ASSIGNMENT ->
Which lines of the entries below run from the one holding "Simulated survey. Each" to the one holding "498.0 | 68.7 |", inclusive? Set down exactly those lines and no others.

START DATA PROVIDED

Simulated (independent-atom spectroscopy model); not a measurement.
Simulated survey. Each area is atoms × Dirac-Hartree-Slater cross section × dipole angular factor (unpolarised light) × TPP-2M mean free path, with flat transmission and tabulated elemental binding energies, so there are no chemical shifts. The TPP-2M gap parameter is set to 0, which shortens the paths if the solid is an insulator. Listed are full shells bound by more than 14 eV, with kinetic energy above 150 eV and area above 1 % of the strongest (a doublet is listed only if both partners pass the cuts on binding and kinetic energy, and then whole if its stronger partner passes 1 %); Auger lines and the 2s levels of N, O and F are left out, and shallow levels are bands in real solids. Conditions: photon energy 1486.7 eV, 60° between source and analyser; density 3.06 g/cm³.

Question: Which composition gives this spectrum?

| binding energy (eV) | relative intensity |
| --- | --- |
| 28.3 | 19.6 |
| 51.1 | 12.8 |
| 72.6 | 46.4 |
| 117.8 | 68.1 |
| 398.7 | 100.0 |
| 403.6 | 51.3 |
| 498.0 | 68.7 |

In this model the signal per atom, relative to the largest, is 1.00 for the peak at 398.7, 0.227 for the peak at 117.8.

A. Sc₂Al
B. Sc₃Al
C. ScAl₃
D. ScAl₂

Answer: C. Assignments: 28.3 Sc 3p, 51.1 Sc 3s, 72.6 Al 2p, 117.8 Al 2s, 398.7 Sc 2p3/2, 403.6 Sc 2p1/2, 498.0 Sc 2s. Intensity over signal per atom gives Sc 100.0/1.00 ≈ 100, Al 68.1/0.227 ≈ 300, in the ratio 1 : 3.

END DATA PROVIDED

YOUR SOLUTION ->
Simulated survey. Each area is atoms × Dirac-Hartree-Slater cross section × dipole angular factor (unpolarised light) × TPP-2M mean free path, with flat transmission and tabulated elemental binding energies, so there are no chemical shifts. The TPP-2M gap parameter is set to 0, which shortens the paths if the solid is an insulator. Listed are full shells bound by more than 14 eV, with kinetic energy above 150 eV and area above 1 % of the strongest (a doublet is listed only if both partners pass the cuts on binding and kinetic energy, and then whole if its stronger partner passes 1 %); Auger lines and the 2s levels of N, O and F are left out, and shallow levels are bands in real solids. Conditions: photon energy 1486.7 eV, 60° between source and analyser; density 3.06 g/cm³.

Question: Which composition gives this spectrum?

| binding energy (eV) | relative intensity |
| --- | --- |
| 28.3 | 19.6 |
| 51.1 | 12.8 |
| 72.6 | 46.4 |
| 117.8 | 68.1 |
| 398.7 | 100.0 |
| 403.6 | 51.3 |
| 498.0 | 68.7 |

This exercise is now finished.